* [Action item] The listing below holds a line with "# Relaxation around S on the O site in BaO" and a line with "Left: the surroundings". Reproduce those two lines exactly, plus everything between them.

* [Dataset entries]
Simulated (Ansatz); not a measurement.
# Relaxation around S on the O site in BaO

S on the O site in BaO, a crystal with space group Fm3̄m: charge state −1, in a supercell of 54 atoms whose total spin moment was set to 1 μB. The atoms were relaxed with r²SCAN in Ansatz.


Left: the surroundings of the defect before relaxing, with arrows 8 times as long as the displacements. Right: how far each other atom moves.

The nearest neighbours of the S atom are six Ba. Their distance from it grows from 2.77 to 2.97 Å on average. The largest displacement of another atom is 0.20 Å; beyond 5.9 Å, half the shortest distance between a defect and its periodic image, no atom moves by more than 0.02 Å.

* [Exercise result]
# Relaxation around S on the O site in BaO

S on the O site in BaO, a crystal with space group Fm3̄m: charge state −1, in a supercell of 54 atoms whose total spin moment was set to 1 μB. The atoms were relaxed with r²SCAN in Ansatz.


Left: the surroundings of the defect before relaxing, with arrows 8 times as long as the displacements. Right: how far each other atom moves.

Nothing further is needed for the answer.